◆ **Work order**:
Take the data from its first line. Print each line exactly until the line containing "How much energy" has been printed too.

◆ **Dataset excerpts**:
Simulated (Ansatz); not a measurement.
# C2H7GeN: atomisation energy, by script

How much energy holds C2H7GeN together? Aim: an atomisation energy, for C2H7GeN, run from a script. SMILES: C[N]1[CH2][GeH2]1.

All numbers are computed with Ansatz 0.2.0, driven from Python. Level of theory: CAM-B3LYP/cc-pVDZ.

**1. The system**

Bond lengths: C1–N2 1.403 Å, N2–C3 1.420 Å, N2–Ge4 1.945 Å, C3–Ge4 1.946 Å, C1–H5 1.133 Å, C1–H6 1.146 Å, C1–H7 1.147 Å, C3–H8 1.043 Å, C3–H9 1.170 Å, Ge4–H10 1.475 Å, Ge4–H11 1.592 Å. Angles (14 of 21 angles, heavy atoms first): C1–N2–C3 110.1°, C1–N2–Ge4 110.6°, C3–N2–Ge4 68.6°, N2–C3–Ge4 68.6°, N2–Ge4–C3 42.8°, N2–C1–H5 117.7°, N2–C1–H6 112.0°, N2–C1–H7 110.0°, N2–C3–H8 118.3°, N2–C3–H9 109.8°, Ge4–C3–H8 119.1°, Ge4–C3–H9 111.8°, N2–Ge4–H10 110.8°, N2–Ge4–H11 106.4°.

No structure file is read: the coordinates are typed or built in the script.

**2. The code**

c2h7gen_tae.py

◆ **Answer space**:
Simulated (Ansatz); not a measurement.
# C2H7GeN: atomisation energy, by script

How much energy holds C2H7GeN together? Aim: an atomisation energy, for C2H7GeN, run from a script. SMILES: C[N]1[CH2][GeH2]1.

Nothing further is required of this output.